□ □ □
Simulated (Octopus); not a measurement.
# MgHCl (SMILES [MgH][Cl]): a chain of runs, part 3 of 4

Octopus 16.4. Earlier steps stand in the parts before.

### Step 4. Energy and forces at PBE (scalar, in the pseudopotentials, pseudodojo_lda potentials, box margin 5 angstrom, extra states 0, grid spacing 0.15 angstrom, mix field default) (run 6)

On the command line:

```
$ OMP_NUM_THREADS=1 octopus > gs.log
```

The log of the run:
□ □ □

Please retype the data above exactly, including every line.

Expected answer
Simulated (Octopus); not a measurement.
# MgHCl (SMILES [MgH][Cl]): a chain of runs, part 3 of 4

Octopus 16.4. Earlier steps stand in the parts before.

### Step 4. Energy and forces at PBE (scalar, in the pseudopotentials, pseudodojo_lda potentials, box margin 5 angstrom, extra states 0, grid spacing 0.15 angstrom, mix field default) (run 6)

On the command line:

```
$ OMP_NUM_THREADS=1 octopus > gs.log
```

The log of the run:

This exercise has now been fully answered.